__WORK REQUEST__:
Could you reproduce all of these records exactly?

Start of DATA TO EXAMINE

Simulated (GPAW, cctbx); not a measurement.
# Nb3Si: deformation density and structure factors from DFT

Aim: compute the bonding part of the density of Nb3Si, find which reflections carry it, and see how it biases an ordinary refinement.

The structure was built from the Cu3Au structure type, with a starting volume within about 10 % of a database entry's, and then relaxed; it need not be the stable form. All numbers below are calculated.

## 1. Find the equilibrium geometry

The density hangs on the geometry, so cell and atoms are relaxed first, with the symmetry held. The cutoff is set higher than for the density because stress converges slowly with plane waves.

End of DATA TO EXAMINE

__RESPONSE AREA__:
Simulated (GPAW, cctbx); not a measurement.
# Nb3Si: deformation density and structure factors from DFT

Aim: compute the bonding part of the density of Nb3Si, find which reflections carry it, and see how it biases an ordinary refinement.

The structure was built from the Cu3Au structure type, with a starting volume within about 10 % of a database entry's, and then relaxed; it need not be the stable form. All numbers below are calculated.

## 1. Find the equilibrium geometry

The density hangs on the geometry, so cell and atoms are relaxed first, with the symmetry held. The cutoff is set higher than for the density because stress converges slowly with plane waves.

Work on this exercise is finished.